● Material supplied
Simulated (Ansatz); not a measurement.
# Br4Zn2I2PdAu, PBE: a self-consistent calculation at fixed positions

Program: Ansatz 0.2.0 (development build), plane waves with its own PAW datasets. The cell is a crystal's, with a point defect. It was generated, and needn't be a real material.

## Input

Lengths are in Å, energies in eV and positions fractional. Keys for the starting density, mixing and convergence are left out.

● Work request
Your reply must contain each entry, reproduced exactly.

● Answer area
Simulated (Ansatz); not a measurement.
# Br4Zn2I2PdAu, PBE: a self-consistent calculation at fixed positions

Program: Ansatz 0.2.0 (development build), plane waves with its own PAW datasets. The cell is a crystal's, with a point defect. It was generated, and needn't be a real material.

## Input

Lengths are in Å, energies in eV and positions fractional. Keys for the starting density, mixing and convergence are left out.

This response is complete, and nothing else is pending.